(Data provided begins)

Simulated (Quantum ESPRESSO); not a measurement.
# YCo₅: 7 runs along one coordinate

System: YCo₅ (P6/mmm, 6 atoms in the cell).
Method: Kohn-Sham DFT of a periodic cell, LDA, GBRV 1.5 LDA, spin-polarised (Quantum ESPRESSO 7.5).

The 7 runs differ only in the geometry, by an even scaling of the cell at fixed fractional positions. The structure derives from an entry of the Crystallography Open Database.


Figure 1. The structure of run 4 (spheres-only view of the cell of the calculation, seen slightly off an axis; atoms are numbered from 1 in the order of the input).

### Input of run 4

(Data provided ends)

# Work request:
Exact copies of every record above are required.

# Written solution:
Simulated (Quantum ESPRESSO); not a measurement.
# YCo₅: 7 runs along one coordinate

System: YCo₅ (P6/mmm, 6 atoms in the cell).
Method: Kohn-Sham DFT of a periodic cell, LDA, GBRV 1.5 LDA, spin-polarised (Quantum ESPRESSO 7.5).

The 7 runs differ only in the geometry, by an even scaling of the cell at fixed fractional positions. The structure derives from an entry of the Crystallography Open Database.


Figure 1. The structure of run 4 (spheres-only view of the cell of the calculation, seen slightly off an axis; atoms are numbered from 1 in the order of the input).

### Input of run 4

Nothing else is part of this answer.